Available data:
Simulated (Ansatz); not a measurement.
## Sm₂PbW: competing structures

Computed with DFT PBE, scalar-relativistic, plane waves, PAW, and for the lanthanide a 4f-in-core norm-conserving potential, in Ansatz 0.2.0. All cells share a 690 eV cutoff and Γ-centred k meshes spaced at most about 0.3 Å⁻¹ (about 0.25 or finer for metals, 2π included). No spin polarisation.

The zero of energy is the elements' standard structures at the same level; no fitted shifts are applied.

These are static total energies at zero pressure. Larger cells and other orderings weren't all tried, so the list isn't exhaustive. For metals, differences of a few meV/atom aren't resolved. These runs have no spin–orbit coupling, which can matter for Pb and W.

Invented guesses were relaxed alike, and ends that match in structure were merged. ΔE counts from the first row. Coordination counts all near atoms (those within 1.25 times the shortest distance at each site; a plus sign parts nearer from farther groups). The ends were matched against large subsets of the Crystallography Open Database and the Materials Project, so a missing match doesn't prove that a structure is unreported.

Task item: Give back, word for word, only the lines above from the line holding "Computed with DFT" to the line holding "These are static", both included.

Response:
Computed with DFT PBE, scalar-relativistic, plane waves, PAW, and for the lanthanide a 4f-in-core norm-conserving potential, in Ansatz 0.2.0. All cells share a 690 eV cutoff and Γ-centred k meshes spaced at most about 0.3 Å⁻¹ (about 0.25 or finer for metals, 2π included). No spin polarisation.

The zero of energy is the elements' standard structures at the same level; no fitted shifts are applied.

These are static total energies at zero pressure. Larger cells and other orderings weren't all tried, so the list isn't exhaustive. For metals, differences of a few meV/atom aren't resolved. These runs have no spin–orbit coupling, which can matter for Pb and W.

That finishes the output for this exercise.